_PROVIDED RECORDS:_
************

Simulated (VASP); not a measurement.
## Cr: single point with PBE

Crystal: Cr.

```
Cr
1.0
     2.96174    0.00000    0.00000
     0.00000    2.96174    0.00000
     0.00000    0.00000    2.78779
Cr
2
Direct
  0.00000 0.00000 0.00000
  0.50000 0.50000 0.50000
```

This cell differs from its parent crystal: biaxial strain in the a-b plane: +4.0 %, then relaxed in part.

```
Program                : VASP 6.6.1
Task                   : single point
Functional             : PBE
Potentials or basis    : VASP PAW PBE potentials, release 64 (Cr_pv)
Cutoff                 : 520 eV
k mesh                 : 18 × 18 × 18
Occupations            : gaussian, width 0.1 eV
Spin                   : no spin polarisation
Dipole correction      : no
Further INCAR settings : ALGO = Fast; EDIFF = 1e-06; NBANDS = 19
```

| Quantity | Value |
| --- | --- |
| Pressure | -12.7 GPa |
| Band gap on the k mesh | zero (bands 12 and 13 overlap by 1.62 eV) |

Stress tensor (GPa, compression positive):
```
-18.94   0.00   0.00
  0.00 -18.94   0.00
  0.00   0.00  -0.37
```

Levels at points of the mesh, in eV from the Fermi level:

************

_WORK ITEM:_
Above are the records; repeat exactly the lines from the one holding "Crystal: Cr." down to the one holding "Quantity | Value |", end lines included.

_TASK RESULT:_
Crystal: Cr.

```
Cr
1.0
     2.96174    0.00000    0.00000
     0.00000    2.96174    0.00000
     0.00000    0.00000    2.78779
Cr
2
Direct
  0.00000 0.00000 0.00000
  0.50000 0.50000 0.50000
```

This cell differs from its parent crystal: biaxial strain in the a-b plane: +4.0 %, then relaxed in part.

```
Program                : VASP 6.6.1
Task                   : single point
Functional             : PBE
Potentials or basis    : VASP PAW PBE potentials, release 64 (Cr_pv)
Cutoff                 : 520 eV
k mesh                 : 18 × 18 × 18
Occupations            : gaussian, width 0.1 eV
Spin                   : no spin polarisation
Dipole correction      : no
Further INCAR settings : ALGO = Fast; EDIFF = 1e-06; NBANDS = 19
```

| Quantity | Value |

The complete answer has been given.